Work instruction
Find the line with "1 | 13.02 |" and the line with "8 | 15.07 |" in the entries below; output exactly those two lines, every line between them, and no others.

Records shown
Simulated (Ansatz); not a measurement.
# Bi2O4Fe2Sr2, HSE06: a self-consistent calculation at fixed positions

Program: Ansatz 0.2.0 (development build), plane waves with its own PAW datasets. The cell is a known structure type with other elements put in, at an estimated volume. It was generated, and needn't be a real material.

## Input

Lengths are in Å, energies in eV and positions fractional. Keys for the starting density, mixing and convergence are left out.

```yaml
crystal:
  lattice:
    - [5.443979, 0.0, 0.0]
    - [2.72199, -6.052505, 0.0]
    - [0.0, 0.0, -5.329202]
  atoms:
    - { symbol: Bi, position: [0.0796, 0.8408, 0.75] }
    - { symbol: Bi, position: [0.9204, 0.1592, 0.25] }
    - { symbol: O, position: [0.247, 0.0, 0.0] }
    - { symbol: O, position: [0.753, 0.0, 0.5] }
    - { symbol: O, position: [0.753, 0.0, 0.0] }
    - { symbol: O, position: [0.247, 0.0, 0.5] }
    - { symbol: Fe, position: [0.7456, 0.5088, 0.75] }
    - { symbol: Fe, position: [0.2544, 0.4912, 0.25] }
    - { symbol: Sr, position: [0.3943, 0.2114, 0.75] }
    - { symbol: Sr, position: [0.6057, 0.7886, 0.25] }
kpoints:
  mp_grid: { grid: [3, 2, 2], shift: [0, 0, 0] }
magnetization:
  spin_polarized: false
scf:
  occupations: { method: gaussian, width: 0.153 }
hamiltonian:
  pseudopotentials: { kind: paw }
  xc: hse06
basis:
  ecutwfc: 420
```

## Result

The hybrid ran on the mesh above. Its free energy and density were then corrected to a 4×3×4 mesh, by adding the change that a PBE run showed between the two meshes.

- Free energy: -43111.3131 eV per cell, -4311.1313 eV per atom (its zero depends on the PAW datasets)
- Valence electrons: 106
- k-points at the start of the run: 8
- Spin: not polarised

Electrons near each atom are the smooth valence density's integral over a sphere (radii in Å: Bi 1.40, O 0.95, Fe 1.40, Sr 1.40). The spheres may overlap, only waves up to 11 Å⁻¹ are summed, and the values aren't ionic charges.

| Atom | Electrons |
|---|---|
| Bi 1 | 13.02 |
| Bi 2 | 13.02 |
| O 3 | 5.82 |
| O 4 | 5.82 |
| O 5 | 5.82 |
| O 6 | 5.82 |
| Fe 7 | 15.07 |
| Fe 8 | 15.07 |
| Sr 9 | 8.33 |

Worked solution
| Bi 1 | 13.02 |
| Bi 2 | 13.02 |
| O 3 | 5.82 |
| O 4 | 5.82 |
| O 5 | 5.82 |
| O 6 | 5.82 |
| Fe 7 | 15.07 |
| Fe 8 | 15.07 |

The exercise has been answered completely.